*** Opening of MATERIAL SHOWN ***
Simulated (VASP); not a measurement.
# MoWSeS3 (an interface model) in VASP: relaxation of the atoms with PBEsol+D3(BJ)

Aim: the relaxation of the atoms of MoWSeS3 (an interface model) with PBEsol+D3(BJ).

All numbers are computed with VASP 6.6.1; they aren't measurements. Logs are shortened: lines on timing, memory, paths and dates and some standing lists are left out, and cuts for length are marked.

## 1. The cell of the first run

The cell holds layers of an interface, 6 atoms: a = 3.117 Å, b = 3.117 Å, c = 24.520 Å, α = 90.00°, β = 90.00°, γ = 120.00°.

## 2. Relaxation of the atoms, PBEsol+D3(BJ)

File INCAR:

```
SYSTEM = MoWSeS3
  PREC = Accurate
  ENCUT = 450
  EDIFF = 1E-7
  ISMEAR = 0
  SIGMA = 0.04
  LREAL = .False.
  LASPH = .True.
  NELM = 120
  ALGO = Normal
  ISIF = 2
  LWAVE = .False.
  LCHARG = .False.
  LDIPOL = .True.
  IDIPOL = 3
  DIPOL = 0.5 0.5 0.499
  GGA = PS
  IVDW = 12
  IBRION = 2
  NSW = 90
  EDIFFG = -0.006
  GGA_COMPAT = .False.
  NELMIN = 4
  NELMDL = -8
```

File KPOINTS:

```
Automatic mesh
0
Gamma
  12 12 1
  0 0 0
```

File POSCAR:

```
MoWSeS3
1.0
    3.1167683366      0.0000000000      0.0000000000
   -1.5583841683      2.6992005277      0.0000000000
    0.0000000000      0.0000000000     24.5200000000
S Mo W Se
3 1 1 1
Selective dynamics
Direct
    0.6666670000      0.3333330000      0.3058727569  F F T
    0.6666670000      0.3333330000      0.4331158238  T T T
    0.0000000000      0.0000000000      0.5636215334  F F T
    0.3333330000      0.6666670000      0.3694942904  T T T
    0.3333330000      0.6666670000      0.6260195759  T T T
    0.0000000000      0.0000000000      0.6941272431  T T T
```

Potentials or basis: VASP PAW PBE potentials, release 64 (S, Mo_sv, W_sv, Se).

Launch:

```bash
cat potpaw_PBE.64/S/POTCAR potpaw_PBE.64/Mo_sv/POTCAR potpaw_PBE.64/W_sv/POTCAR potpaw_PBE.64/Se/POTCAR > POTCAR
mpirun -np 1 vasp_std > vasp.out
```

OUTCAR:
*** Close of MATERIAL SHOWN ***

▶ **WORK INSTRUCTION**
When you repeat the lines, start with the first line of the material and end with the line that contains "The cell holds", keeping both and reproducing each exactly, with nothing added.

▶ **TASK RESPONSE**
Simulated (VASP); not a measurement.
# MoWSeS3 (an interface model) in VASP: relaxation of the atoms with PBEsol+D3(BJ)

Aim: the relaxation of the atoms of MoWSeS3 (an interface model) with PBEsol+D3(BJ).

All numbers are computed with VASP 6.6.1; they aren't measurements. Logs are shortened: lines on timing, memory, paths and dates and some standing lists are left out, and cuts for length are marked.

## 1. The cell of the first run

The cell holds layers of an interface, 6 atoms: a = 3.117 Å, b = 3.117 Å, c = 24.520 Å, α = 90.00°, β = 90.00°, γ = 120.00°.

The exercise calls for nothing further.